━━━ RAW DATA

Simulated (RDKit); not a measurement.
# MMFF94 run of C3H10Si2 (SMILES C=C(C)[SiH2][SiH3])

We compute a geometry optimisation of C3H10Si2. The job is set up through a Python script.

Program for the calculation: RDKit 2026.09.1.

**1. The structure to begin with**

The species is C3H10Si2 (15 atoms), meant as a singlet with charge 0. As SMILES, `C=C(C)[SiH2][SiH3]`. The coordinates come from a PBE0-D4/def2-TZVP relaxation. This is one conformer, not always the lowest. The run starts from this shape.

━━━━━━

**EXERCISE:** Copy out the entries. Change nothing.

**TASK ANSWER:**
Simulated (RDKit); not a measurement.
# MMFF94 run of C3H10Si2 (SMILES C=C(C)[SiH2][SiH3])

We compute a geometry optimisation of C3H10Si2. The job is set up through a Python script.

Program for the calculation: RDKit 2026.09.1.

**1. The structure to begin with**

The species is C3H10Si2 (15 atoms), meant as a singlet with charge 0. As SMILES, `C=C(C)[SiH2][SiH3]`. The coordinates come from a PBE0-D4/def2-TZVP relaxation. This is one conformer, not always the lowest. The run starts from this shape.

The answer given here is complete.